Provided data:
--- START ---

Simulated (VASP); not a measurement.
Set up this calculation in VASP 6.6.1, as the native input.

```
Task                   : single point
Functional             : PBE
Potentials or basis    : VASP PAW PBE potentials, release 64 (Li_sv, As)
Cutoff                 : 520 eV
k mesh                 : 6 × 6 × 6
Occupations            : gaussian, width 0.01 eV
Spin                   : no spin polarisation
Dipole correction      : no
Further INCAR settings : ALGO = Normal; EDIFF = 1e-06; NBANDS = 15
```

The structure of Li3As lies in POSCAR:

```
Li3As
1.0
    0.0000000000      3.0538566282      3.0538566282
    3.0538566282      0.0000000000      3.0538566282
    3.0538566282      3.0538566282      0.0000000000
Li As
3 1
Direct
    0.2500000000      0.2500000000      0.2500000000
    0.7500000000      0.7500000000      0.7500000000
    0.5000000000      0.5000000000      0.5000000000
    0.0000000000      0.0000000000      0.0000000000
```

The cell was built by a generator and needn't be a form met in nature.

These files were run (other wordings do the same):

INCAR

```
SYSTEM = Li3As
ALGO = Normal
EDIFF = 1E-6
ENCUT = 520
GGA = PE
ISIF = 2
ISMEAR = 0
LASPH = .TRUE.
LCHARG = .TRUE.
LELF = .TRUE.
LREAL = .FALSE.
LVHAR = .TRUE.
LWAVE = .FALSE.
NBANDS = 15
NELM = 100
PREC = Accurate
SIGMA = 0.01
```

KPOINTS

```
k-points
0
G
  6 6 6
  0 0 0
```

--- END ---

Requirement: Output the entries verbatim.

Written response:
Simulated (VASP); not a measurement.
Set up this calculation in VASP 6.6.1, as the native input.

```
Task                   : single point
Functional             : PBE
Potentials or basis    : VASP PAW PBE potentials, release 64 (Li_sv, As)
Cutoff                 : 520 eV
k mesh                 : 6 × 6 × 6
Occupations            : gaussian, width 0.01 eV
Spin                   : no spin polarisation
Dipole correction      : no
Further INCAR settings : ALGO = Normal; EDIFF = 1e-06; NBANDS = 15
```

The structure of Li3As lies in POSCAR:

```
Li3As
1.0
    0.0000000000      3.0538566282      3.0538566282
    3.0538566282      0.0000000000      3.0538566282
    3.0538566282      3.0538566282      0.0000000000
Li As
3 1
Direct
    0.2500000000      0.2500000000      0.2500000000
    0.7500000000      0.7500000000      0.7500000000
    0.5000000000      0.5000000000      0.5000000000
    0.0000000000      0.0000000000      0.0000000000
```

The cell was built by a generator and needn't be a form met in nature.

These files were run (other wordings do the same):

INCAR

```
SYSTEM = Li3As
ALGO = Normal
EDIFF = 1E-6
ENCUT = 520
GGA = PE
ISIF = 2
ISMEAR = 0
LASPH = .TRUE.
LCHARG = .TRUE.
LELF = .TRUE.
LREAL = .FALSE.
LVHAR = .TRUE.
LWAVE = .FALSE.
NBANDS = 15
NELM = 100
PREC = Accurate
SIGMA = 0.01
```

KPOINTS

```
k-points
0
G
  6 6 6
  0 0 0
```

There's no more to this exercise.